» **Work request**: Each record should be retyped word for word.

» **Records provided**:
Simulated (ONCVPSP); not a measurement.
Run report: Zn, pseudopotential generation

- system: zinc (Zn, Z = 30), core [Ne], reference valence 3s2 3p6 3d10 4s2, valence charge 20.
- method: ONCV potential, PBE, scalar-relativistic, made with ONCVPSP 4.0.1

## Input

» **Your response**:
Simulated (ONCVPSP); not a measurement.
Run report: Zn, pseudopotential generation

- system: zinc (Zn, Z = 30), core [Ne], reference valence 3s2 3p6 3d10 4s2, valence charge 20.
- method: ONCV potential, PBE, scalar-relativistic, made with ONCVPSP 4.0.1

## Input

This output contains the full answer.